[Material provided — start]
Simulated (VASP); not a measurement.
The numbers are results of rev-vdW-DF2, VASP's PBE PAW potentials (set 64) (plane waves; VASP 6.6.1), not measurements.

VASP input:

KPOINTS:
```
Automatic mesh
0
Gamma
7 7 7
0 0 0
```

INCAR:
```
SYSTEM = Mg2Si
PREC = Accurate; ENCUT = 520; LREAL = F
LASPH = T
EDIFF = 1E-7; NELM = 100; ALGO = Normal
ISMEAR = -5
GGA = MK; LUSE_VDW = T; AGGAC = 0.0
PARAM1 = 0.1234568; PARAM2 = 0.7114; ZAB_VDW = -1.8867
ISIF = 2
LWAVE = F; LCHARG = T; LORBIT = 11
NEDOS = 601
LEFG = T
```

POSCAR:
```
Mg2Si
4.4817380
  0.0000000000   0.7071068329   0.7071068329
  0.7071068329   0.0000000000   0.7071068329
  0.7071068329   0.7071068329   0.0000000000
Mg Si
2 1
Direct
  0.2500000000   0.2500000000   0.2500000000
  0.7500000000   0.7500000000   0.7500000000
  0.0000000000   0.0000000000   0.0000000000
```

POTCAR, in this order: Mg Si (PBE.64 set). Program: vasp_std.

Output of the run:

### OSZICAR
[Material provided — finish]

### Brief
Up to and including the line with "Output of the", print every line of the records from the start.

### Your solution
Simulated (VASP); not a measurement.
The numbers are results of rev-vdW-DF2, VASP's PBE PAW potentials (set 64) (plane waves; VASP 6.6.1), not measurements.

VASP input:

KPOINTS:
```
Automatic mesh
0
Gamma
7 7 7
0 0 0
```

INCAR:
```
SYSTEM = Mg2Si
PREC = Accurate; ENCUT = 520; LREAL = F
LASPH = T
EDIFF = 1E-7; NELM = 100; ALGO = Normal
ISMEAR = -5
GGA = MK; LUSE_VDW = T; AGGAC = 0.0
PARAM1 = 0.1234568; PARAM2 = 0.7114; ZAB_VDW = -1.8867
ISIF = 2
LWAVE = F; LCHARG = T; LORBIT = 11
NEDOS = 601
LEFG = T
```

POSCAR:
```
Mg2Si
4.4817380
  0.0000000000   0.7071068329   0.7071068329
  0.7071068329   0.0000000000   0.7071068329
  0.7071068329   0.7071068329   0.0000000000
Mg Si
2 1
Direct
  0.2500000000   0.2500000000   0.2500000000
  0.7500000000   0.7500000000   0.7500000000
  0.0000000000   0.0000000000   0.0000000000
```

POTCAR, in this order: Mg Si (PBE.64 set). Program: vasp_std.

Output of the run:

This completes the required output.